Exercise data START
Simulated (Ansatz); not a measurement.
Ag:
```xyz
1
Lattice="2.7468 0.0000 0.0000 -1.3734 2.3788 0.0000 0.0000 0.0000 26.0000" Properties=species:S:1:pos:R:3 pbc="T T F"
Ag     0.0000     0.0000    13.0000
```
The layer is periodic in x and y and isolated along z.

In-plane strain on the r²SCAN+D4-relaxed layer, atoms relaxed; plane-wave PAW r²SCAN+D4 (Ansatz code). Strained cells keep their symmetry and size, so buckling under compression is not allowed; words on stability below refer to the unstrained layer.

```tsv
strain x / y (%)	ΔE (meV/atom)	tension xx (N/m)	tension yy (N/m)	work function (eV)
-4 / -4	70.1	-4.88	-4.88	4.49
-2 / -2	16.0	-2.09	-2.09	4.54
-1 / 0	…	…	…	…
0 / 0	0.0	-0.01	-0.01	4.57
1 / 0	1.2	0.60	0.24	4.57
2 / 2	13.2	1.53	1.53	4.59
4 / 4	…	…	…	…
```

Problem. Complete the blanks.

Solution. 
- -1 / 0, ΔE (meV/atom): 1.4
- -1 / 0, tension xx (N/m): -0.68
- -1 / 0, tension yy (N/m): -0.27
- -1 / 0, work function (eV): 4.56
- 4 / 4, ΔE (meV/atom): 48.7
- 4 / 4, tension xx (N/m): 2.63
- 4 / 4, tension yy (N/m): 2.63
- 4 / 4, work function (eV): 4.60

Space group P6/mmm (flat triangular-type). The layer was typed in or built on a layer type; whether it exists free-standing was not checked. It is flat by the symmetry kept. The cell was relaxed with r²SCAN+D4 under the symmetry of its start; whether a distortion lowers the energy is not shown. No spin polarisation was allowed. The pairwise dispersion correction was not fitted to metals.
Exercise data END

## Work order
Repeat the records above exactly as they appear.

## Written response
Simulated (Ansatz); not a measurement.
Ag:
```xyz
1
Lattice="2.7468 0.0000 0.0000 -1.3734 2.3788 0.0000 0.0000 0.0000 26.0000" Properties=species:S:1:pos:R:3 pbc="T T F"
Ag     0.0000     0.0000    13.0000
```
The layer is periodic in x and y and isolated along z.

In-plane strain on the r²SCAN+D4-relaxed layer, atoms relaxed; plane-wave PAW r²SCAN+D4 (Ansatz code). Strained cells keep their symmetry and size, so buckling under compression is not allowed; words on stability below refer to the unstrained layer.

```tsv
strain x / y (%)	ΔE (meV/atom)	tension xx (N/m)	tension yy (N/m)	work function (eV)
-4 / -4	70.1	-4.88	-4.88	4.49
-2 / -2	16.0	-2.09	-2.09	4.54
-1 / 0	…	…	…	…
0 / 0	0.0	-0.01	-0.01	4.57
1 / 0	1.2	0.60	0.24	4.57
2 / 2	13.2	1.53	1.53	4.59
4 / 4	…	…	…	…
```

Problem. Complete the blanks.

Solution. 
- -1 / 0, ΔE (meV/atom): 1.4
- -1 / 0, tension xx (N/m): -0.68
- -1 / 0, tension yy (N/m): -0.27
- -1 / 0, work function (eV): 4.56
- 4 / 4, ΔE (meV/atom): 48.7
- 4 / 4, tension xx (N/m): 2.63
- 4 / 4, tension yy (N/m): 2.63
- 4 / 4, work function (eV): 4.60

Space group P6/mmm (flat triangular-type). The layer was typed in or built on a layer type; whether it exists free-standing was not checked. It is flat by the symmetry kept. The cell was relaxed with r²SCAN+D4 under the symmetry of its start; whether a distortion lowers the energy is not shown. No spin polarisation was allowed. The pairwise dispersion correction was not fitted to metals.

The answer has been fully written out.